▸ Work item
In the entries that follow, the first line to write out is the one containing "Result: Thenardite -2.14;", and the last is the one containing "At this temperature". Reproduce that stretch exactly, with nothing before or after it.

▸ Excerpted data
────

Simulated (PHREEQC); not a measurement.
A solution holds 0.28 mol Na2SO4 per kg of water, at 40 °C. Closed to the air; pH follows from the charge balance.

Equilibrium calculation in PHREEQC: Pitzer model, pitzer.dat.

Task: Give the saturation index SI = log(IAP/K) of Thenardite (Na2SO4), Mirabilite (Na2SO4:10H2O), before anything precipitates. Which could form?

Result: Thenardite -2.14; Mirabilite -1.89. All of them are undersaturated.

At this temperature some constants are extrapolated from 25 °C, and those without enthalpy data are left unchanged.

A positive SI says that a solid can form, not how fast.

────

▸ Response area
Result: Thenardite -2.14; Mirabilite -1.89. All of them are undersaturated.

At this temperature some constants are extrapolated from 25 °C, and those without enthalpy data are left unchanged.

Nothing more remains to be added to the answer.